Requirement: The listing that follows is to be repeated exactly.

BEGIN Extracted data

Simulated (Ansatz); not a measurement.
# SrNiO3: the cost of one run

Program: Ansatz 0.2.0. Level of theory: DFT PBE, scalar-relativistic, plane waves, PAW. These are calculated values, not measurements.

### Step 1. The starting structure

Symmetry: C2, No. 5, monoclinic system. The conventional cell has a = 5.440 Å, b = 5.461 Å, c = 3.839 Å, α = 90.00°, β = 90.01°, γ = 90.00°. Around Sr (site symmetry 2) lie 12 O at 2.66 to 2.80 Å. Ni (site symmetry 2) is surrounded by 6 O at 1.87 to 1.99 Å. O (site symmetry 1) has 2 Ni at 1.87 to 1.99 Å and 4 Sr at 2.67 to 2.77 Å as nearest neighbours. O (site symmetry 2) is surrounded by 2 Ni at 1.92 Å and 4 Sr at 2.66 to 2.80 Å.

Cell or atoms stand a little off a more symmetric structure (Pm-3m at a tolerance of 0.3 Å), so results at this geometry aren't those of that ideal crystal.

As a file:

END Extracted data

Exercise result:
Simulated (Ansatz); not a measurement.
# SrNiO3: the cost of one run

Program: Ansatz 0.2.0. Level of theory: DFT PBE, scalar-relativistic, plane waves, PAW. These are calculated values, not measurements.

### Step 1. The starting structure

Symmetry: C2, No. 5, monoclinic system. The conventional cell has a = 5.440 Å, b = 5.461 Å, c = 3.839 Å, α = 90.00°, β = 90.01°, γ = 90.00°. Around Sr (site symmetry 2) lie 12 O at 2.66 to 2.80 Å. Ni (site symmetry 2) is surrounded by 6 O at 1.87 to 1.99 Å. O (site symmetry 1) has 2 Ni at 1.87 to 1.99 Å and 4 Sr at 2.67 to 2.77 Å as nearest neighbours. O (site symmetry 2) is surrounded by 2 Ni at 1.92 Å and 4 Sr at 2.66 to 2.80 Å.

Cell or atoms stand a little off a more symmetric structure (Pm-3m at a tolerance of 0.3 Å), so results at this geometry aren't those of that ideal crystal.

As a file:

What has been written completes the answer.